Exactly the lines from the opening of the records through the line containing "# SrF6Cr, PBE" should be copied, with both included.

__DATASET ENTRIES__.
------------------------------

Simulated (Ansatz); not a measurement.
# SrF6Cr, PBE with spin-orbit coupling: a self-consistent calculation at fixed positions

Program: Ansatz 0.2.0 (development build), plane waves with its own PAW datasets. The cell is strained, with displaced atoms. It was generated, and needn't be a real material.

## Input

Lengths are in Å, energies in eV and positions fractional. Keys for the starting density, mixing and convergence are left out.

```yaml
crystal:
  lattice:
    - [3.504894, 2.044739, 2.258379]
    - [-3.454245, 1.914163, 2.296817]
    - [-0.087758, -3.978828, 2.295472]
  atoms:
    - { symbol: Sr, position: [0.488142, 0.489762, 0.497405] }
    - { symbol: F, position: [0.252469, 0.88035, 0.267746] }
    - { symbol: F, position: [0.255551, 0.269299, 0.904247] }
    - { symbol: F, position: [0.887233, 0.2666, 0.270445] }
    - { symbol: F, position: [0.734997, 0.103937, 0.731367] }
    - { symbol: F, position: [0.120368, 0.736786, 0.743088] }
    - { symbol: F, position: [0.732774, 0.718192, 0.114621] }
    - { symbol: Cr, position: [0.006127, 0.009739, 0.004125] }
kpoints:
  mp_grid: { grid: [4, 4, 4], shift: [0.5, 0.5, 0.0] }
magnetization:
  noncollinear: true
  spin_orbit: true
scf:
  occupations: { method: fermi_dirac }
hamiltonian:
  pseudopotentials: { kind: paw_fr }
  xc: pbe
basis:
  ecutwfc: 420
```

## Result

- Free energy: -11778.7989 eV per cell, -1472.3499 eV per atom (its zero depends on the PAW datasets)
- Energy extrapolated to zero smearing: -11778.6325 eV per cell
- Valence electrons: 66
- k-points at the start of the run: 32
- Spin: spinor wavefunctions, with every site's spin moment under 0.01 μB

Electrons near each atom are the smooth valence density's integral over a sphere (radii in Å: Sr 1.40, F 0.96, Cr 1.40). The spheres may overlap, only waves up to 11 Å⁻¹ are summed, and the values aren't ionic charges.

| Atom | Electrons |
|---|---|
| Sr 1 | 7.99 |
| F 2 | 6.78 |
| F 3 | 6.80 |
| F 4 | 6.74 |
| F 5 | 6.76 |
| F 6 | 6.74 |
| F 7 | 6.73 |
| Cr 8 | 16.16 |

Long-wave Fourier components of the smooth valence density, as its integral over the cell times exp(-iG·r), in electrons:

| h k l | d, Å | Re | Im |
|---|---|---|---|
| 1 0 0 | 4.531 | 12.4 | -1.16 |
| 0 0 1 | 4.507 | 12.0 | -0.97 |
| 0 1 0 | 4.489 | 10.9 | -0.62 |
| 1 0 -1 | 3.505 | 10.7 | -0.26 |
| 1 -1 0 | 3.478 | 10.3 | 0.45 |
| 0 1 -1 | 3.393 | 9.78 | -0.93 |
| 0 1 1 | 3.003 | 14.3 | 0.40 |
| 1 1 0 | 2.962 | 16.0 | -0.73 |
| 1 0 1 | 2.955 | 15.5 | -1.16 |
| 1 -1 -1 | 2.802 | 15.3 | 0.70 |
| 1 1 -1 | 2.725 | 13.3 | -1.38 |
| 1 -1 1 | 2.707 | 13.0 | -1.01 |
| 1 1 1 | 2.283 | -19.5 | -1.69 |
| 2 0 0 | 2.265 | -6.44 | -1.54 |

------------------------------

__TASK RESPONSE__.
Simulated (Ansatz); not a measurement.
# SrF6Cr, PBE with spin-orbit coupling: a self-consistent calculation at fixed positions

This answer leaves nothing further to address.